## Data excerpts:
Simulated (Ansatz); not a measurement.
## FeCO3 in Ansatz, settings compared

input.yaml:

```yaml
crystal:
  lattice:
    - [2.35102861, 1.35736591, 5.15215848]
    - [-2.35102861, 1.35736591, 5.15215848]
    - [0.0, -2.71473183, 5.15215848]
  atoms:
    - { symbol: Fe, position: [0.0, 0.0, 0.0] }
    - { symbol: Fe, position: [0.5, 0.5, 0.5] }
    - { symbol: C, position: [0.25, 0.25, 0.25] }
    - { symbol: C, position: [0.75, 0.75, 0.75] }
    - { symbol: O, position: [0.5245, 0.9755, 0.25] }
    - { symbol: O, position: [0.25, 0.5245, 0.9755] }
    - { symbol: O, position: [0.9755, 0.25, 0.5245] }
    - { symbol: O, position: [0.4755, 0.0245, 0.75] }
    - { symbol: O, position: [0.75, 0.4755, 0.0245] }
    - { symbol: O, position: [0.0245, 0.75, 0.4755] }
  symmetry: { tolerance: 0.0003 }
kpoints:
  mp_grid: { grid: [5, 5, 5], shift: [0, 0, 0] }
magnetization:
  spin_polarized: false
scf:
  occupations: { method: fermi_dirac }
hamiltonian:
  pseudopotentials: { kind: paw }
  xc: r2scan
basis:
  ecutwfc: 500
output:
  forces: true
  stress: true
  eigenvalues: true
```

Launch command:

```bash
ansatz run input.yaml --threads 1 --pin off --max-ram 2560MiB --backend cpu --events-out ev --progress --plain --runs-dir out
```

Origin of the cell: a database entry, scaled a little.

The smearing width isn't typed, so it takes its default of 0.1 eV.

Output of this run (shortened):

## Assignment:
Copy out word for word each line of the listing, from the very first line down to the line containing "The smearing width", and stop after that line.

## Reply:
Simulated (Ansatz); not a measurement.
## FeCO3 in Ansatz, settings compared

input.yaml:

```yaml
crystal:
  lattice:
    - [2.35102861, 1.35736591, 5.15215848]
    - [-2.35102861, 1.35736591, 5.15215848]
    - [0.0, -2.71473183, 5.15215848]
  atoms:
    - { symbol: Fe, position: [0.0, 0.0, 0.0] }
    - { symbol: Fe, position: [0.5, 0.5, 0.5] }
    - { symbol: C, position: [0.25, 0.25, 0.25] }
    - { symbol: C, position: [0.75, 0.75, 0.75] }
    - { symbol: O, position: [0.5245, 0.9755, 0.25] }
    - { symbol: O, position: [0.25, 0.5245, 0.9755] }
    - { symbol: O, position: [0.9755, 0.25, 0.5245] }
    - { symbol: O, position: [0.4755, 0.0245, 0.75] }
    - { symbol: O, position: [0.75, 0.4755, 0.0245] }
    - { symbol: O, position: [0.0245, 0.75, 0.4755] }
  symmetry: { tolerance: 0.0003 }
kpoints:
  mp_grid: { grid: [5, 5, 5], shift: [0, 0, 0] }
magnetization:
  spin_polarized: false
scf:
  occupations: { method: fermi_dirac }
hamiltonian:
  pseudopotentials: { kind: paw }
  xc: r2scan
basis:
  ecutwfc: 500
output:
  forces: true
  stress: true
  eigenvalues: true
```

Launch command:

```bash
ansatz run input.yaml --threads 1 --pin off --max-ram 2560MiB --backend cpu --events-out ev --progress --plain --runs-dir out
```

Origin of the cell: a database entry, scaled a little.

The smearing width isn't typed, so it takes its default of 0.1 eV.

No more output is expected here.